▶ Work instruction: Exactly as given, repeat all of the entries.

┌────────

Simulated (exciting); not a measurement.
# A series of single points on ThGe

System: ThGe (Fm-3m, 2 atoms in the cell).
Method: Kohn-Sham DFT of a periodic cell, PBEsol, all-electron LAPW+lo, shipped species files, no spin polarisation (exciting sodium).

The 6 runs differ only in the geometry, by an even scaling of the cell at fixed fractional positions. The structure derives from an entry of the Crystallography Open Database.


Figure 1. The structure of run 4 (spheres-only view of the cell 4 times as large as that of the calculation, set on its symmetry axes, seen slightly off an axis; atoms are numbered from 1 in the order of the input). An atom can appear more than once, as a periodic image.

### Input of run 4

└────────

▶ Expected answer:
Simulated (exciting); not a measurement.
# A series of single points on ThGe

System: ThGe (Fm-3m, 2 atoms in the cell).
Method: Kohn-Sham DFT of a periodic cell, PBEsol, all-electron LAPW+lo, shipped species files, no spin polarisation (exciting sodium).

The 6 runs differ only in the geometry, by an even scaling of the cell at fixed fractional positions. The structure derives from an entry of the Crystallography Open Database.


Figure 1. The structure of run 4 (spheres-only view of the cell 4 times as large as that of the calculation, set on its symmetry axes, seen slightly off an axis; atoms are numbered from 1 in the order of the input). An atom can appear more than once, as a periodic image.

### Input of run 4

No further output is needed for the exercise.